[[ Excerpted records, beginning ]]
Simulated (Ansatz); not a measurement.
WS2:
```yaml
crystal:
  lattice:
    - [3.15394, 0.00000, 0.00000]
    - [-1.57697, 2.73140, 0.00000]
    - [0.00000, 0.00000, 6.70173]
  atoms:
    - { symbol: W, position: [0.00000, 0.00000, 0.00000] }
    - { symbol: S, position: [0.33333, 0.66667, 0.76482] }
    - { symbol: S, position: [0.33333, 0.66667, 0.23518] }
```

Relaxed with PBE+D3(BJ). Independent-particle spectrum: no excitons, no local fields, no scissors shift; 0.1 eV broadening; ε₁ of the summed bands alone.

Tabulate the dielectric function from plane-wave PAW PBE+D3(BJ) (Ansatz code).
[[ Excerpted records, end ]]

Work instruction = Your task is to transcribe the material, which must come out exactly as written.

Exercise response =
Simulated (Ansatz); not a measurement.
WS2:
```yaml
crystal:
  lattice:
    - [3.15394, 0.00000, 0.00000]
    - [-1.57697, 2.73140, 0.00000]
    - [0.00000, 0.00000, 6.70173]
  atoms:
    - { symbol: W, position: [0.00000, 0.00000, 0.00000] }
    - { symbol: S, position: [0.33333, 0.66667, 0.76482] }
    - { symbol: S, position: [0.33333, 0.66667, 0.23518] }
```

Relaxed with PBE+D3(BJ). Independent-particle spectrum: no excitons, no local fields, no scissors shift; 0.1 eV broadening; ε₁ of the summed bands alone.

Tabulate the dielectric function from plane-wave PAW PBE+D3(BJ) (Ansatz code).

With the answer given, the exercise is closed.